Entries provided:
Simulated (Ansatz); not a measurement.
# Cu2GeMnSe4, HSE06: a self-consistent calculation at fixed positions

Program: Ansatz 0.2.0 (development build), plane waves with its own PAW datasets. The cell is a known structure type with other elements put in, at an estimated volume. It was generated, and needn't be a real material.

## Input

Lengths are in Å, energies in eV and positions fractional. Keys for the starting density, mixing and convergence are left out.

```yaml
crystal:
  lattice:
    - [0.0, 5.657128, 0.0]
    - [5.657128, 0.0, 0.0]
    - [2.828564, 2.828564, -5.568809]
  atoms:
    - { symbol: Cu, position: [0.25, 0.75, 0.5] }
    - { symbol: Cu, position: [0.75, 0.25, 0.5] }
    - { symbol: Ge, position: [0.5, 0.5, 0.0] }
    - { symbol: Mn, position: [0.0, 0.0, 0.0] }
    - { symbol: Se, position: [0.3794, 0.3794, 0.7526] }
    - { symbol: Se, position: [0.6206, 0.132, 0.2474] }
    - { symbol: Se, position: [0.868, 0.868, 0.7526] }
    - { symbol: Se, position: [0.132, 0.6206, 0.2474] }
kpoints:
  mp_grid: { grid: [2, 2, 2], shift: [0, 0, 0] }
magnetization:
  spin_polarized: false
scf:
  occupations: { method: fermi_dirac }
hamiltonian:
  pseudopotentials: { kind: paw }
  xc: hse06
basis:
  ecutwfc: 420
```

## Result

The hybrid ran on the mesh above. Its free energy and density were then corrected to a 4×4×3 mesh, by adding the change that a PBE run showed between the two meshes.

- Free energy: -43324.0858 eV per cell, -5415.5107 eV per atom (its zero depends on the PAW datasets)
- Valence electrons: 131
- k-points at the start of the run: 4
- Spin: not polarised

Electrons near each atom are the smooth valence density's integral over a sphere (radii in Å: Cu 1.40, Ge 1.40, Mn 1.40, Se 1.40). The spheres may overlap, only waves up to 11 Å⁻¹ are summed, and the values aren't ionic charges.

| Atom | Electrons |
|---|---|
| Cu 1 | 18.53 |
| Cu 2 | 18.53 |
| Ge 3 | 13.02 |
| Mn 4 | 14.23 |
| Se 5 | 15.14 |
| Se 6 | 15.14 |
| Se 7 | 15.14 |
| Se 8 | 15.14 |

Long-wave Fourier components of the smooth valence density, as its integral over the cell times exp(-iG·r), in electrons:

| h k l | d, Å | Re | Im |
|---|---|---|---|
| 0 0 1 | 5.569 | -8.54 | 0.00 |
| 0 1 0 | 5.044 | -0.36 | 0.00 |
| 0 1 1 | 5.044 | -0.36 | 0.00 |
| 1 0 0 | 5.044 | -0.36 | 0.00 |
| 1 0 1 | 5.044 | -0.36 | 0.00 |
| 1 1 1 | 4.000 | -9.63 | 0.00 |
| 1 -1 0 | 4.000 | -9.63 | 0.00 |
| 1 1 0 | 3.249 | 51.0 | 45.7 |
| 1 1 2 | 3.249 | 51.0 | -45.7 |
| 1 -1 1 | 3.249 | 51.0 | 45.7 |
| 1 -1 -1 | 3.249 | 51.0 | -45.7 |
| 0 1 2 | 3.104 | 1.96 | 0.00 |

Action item: Restate word for word the lines above, beginning at the first one and ending at the line that carries "8 | 15.14 |".

Task result:
Simulated (Ansatz); not a measurement.
# Cu2GeMnSe4, HSE06: a self-consistent calculation at fixed positions

Program: Ansatz 0.2.0 (development build), plane waves with its own PAW datasets. The cell is a known structure type with other elements put in, at an estimated volume. It was generated, and needn't be a real material.

## Input

Lengths are in Å, energies in eV and positions fractional. Keys for the starting density, mixing and convergence are left out.

```yaml
crystal:
  lattice:
    - [0.0, 5.657128, 0.0]
    - [5.657128, 0.0, 0.0]
    - [2.828564, 2.828564, -5.568809]
  atoms:
    - { symbol: Cu, position: [0.25, 0.75, 0.5] }
    - { symbol: Cu, position: [0.75, 0.25, 0.5] }
    - { symbol: Ge, position: [0.5, 0.5, 0.0] }
    - { symbol: Mn, position: [0.0, 0.0, 0.0] }
    - { symbol: Se, position: [0.3794, 0.3794, 0.7526] }
    - { symbol: Se, position: [0.6206, 0.132, 0.2474] }
    - { symbol: Se, position: [0.868, 0.868, 0.7526] }
    - { symbol: Se, position: [0.132, 0.6206, 0.2474] }
kpoints:
  mp_grid: { grid: [2, 2, 2], shift: [0, 0, 0] }
magnetization:
  spin_polarized: false
scf:
  occupations: { method: fermi_dirac }
hamiltonian:
  pseudopotentials: { kind: paw }
  xc: hse06
basis:
  ecutwfc: 420
```

## Result

The hybrid ran on the mesh above. Its free energy and density were then corrected to a 4×4×3 mesh, by adding the change that a PBE run showed between the two meshes.

- Free energy: -43324.0858 eV per cell, -5415.5107 eV per atom (its zero depends on the PAW datasets)
- Valence electrons: 131
- k-points at the start of the run: 4
- Spin: not polarised

Electrons near each atom are the smooth valence density's integral over a sphere (radii in Å: Cu 1.40, Ge 1.40, Mn 1.40, Se 1.40). The spheres may overlap, only waves up to 11 Å⁻¹ are summed, and the values aren't ionic charges.

| Atom | Electrons |
|---|---|
| Cu 1 | 18.53 |
| Cu 2 | 18.53 |
| Ge 3 | 13.02 |
| Mn 4 | 14.23 |
| Se 5 | 15.14 |
| Se 6 | 15.14 |
| Se 7 | 15.14 |
| Se 8 | 15.14 |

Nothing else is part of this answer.